**Activity**
Through the line that contains "# CrBa7F16, r2SCAN: a", return the data below exactly, starting at its first line; leave the rest out.

== Segment start ==

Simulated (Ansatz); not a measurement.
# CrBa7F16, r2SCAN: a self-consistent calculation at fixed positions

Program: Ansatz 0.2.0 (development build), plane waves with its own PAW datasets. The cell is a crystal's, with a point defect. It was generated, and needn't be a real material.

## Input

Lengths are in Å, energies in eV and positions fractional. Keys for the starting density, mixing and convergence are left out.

== Segment end ==

**Exercise result**
Simulated (Ansatz); not a measurement.
# CrBa7F16, r2SCAN: a self-consistent calculation at fixed positions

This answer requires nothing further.